◆ Entries shown
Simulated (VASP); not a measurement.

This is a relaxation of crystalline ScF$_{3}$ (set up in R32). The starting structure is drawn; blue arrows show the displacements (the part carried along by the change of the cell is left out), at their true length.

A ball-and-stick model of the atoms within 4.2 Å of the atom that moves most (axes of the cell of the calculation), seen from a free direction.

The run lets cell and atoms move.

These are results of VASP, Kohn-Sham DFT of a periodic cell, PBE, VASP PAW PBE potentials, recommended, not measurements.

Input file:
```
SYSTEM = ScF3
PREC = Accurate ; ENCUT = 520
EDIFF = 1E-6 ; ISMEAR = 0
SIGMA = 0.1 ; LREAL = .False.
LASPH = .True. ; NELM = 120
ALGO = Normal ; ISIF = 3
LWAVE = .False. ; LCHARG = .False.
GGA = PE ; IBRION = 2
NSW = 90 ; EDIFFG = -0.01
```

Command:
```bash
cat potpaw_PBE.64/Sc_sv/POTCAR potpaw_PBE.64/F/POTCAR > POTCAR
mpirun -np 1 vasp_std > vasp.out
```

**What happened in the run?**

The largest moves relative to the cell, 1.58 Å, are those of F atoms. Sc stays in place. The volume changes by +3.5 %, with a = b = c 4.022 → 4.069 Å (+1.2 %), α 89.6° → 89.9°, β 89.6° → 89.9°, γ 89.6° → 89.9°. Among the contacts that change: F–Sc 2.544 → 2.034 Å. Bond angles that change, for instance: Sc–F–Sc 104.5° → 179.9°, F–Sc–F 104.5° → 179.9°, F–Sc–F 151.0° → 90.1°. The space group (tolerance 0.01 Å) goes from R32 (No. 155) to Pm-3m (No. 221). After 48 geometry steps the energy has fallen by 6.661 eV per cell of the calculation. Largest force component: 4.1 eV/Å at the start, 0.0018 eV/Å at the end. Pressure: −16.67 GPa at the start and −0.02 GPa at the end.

◆ Brief
Taking the entries above, restate exactly those lines that fall between the line with "This is a relaxation" and the line with "in the run?**", keeping both of those lines too.

◆ Your response
This is a relaxation of crystalline ScF$_{3}$ (set up in R32). The starting structure is drawn; blue arrows show the displacements (the part carried along by the change of the cell is left out), at their true length.

A ball-and-stick model of the atoms within 4.2 Å of the atom that moves most (axes of the cell of the calculation), seen from a free direction.

The run lets cell and atoms move.

These are results of VASP, Kohn-Sham DFT of a periodic cell, PBE, VASP PAW PBE potentials, recommended, not measurements.

Input file:
```
SYSTEM = ScF3
PREC = Accurate ; ENCUT = 520
EDIFF = 1E-6 ; ISMEAR = 0
SIGMA = 0.1 ; LREAL = .False.
LASPH = .True. ; NELM = 120
ALGO = Normal ; ISIF = 3
LWAVE = .False. ; LCHARG = .False.
GGA = PE ; IBRION = 2
NSW = 90 ; EDIFFG = -0.01
```

Command:
```bash
cat potpaw_PBE.64/Sc_sv/POTCAR potpaw_PBE.64/F/POTCAR > POTCAR
mpirun -np 1 vasp_std > vasp.out
```

**What happened in the run?**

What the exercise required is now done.